** Opening Provided records block **

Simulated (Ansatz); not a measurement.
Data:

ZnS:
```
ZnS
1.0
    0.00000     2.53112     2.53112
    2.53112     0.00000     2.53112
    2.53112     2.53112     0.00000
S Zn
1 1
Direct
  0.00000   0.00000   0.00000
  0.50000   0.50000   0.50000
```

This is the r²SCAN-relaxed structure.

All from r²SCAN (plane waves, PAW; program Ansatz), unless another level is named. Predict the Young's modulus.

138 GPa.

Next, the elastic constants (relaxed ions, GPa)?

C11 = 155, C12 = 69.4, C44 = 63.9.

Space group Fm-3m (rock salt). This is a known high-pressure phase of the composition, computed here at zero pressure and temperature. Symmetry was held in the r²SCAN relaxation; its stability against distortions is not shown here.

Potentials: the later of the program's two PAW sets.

** Closing Provided records block **

**Assigned task**: Will you return exactly the lines above from the one with "C11 = 155, C12 = 69.4, C44 = 63.9." down to the one with "Space group Fm-3m", counting both as part of the range?

**Exercise result**:
C11 = 155, C12 = 69.4, C44 = 63.9.

Space group Fm-3m (rock salt). This is a known high-pressure phase of the composition, computed here at zero pressure and temperature. Symmetry was held in the r²SCAN relaxation; its stability against distortions is not shown here.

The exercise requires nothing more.